» **Given entries**:
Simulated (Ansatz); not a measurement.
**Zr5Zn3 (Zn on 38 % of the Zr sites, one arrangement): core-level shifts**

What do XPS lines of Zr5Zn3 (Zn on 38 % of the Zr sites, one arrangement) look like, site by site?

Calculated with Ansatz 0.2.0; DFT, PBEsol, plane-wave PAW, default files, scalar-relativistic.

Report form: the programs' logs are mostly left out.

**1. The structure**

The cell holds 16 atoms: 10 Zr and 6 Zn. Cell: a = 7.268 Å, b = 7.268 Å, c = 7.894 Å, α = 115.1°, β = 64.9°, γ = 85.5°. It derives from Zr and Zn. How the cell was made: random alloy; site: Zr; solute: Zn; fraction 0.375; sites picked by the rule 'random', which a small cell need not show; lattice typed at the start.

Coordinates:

» **Work order**: The required output is the entries from their opening line through the line holding "The cell holds", repeated exactly, with both end lines kept.

» **Written response**:
Simulated (Ansatz); not a measurement.
**Zr5Zn3 (Zn on 38 % of the Zr sites, one arrangement): core-level shifts**

What do XPS lines of Zr5Zn3 (Zn on 38 % of the Zr sites, one arrangement) look like, site by site?

Calculated with Ansatz 0.2.0; DFT, PBEsol, plane-wave PAW, default files, scalar-relativistic.

Report form: the programs' logs are mostly left out.

**1. The structure**

The cell holds 16 atoms: 10 Zr and 6 Zn. Cell: a = 7.268 Å, b = 7.268 Å, c = 7.894 Å, α = 115.1°, β = 64.9°, γ = 85.5°. It derives from Zr and Zn. How the cell was made: random alloy; site: Zr; solute: Zn; fraction 0.375; sites picked by the rule 'random', which a small cell need not show; lattice typed at the start.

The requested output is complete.